▶ **Action item**
Give again, unaltered, the lines of the listing below that run from the line having "of the cell**" through the line having "The 5 runs differ".

▶ **Dataset**
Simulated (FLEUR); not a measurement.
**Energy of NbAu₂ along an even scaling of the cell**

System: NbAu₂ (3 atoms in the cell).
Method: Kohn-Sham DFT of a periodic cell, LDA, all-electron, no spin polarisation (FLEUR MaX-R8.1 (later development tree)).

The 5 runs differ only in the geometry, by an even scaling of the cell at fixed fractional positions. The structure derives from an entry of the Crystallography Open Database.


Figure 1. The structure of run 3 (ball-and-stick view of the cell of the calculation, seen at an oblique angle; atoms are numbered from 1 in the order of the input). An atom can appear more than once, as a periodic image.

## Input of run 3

▶ **Exercise output**
**Energy of NbAu₂ along an even scaling of the cell**

System: NbAu₂ (3 atoms in the cell).
Method: Kohn-Sham DFT of a periodic cell, LDA, all-electron, no spin polarisation (FLEUR MaX-R8.1 (later development tree)).

The 5 runs differ only in the geometry, by an even scaling of the cell at fixed fractional positions. The structure derives from an entry of the Crystallography Open Database.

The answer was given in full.